-- Assigned task --
Output the entries below without any alteration.

[[ Material provided open ]]
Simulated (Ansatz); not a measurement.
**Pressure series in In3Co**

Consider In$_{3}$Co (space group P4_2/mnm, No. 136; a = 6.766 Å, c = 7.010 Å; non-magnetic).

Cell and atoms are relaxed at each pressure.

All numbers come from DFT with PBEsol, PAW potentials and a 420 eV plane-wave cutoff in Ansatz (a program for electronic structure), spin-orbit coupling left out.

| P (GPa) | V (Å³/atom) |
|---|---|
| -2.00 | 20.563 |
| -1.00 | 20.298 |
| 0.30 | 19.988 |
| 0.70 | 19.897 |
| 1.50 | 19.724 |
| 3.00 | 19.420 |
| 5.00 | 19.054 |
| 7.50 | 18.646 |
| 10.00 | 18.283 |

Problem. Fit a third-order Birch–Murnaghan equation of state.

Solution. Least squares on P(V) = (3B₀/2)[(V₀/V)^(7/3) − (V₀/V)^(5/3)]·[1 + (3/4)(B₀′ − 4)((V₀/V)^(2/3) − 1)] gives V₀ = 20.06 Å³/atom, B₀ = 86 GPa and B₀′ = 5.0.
[[ Material provided closed ]]

-- Response --
Simulated (Ansatz); not a measurement.
**Pressure series in In3Co**

Consider In$_{3}$Co (space group P4_2/mnm, No. 136; a = 6.766 Å, c = 7.010 Å; non-magnetic).

Cell and atoms are relaxed at each pressure.

All numbers come from DFT with PBEsol, PAW potentials and a 420 eV plane-wave cutoff in Ansatz (a program for electronic structure), spin-orbit coupling left out.

| P (GPa) | V (Å³/atom) |
|---|---|
| -2.00 | 20.563 |
| -1.00 | 20.298 |
| 0.30 | 19.988 |
| 0.70 | 19.897 |
| 1.50 | 19.724 |
| 3.00 | 19.420 |
| 5.00 | 19.054 |
| 7.50 | 18.646 |
| 10.00 | 18.283 |

Problem. Fit a third-order Birch–Murnaghan equation of state.

Solution. Least squares on P(V) = (3B₀/2)[(V₀/V)^(7/3) − (V₀/V)^(5/3)]·[1 + (3/4)(B₀′ − 4)((V₀/V)^(2/3) − 1)] gives V₀ = 20.06 Å³/atom, B₀ = 86 GPa and B₀′ = 5.0.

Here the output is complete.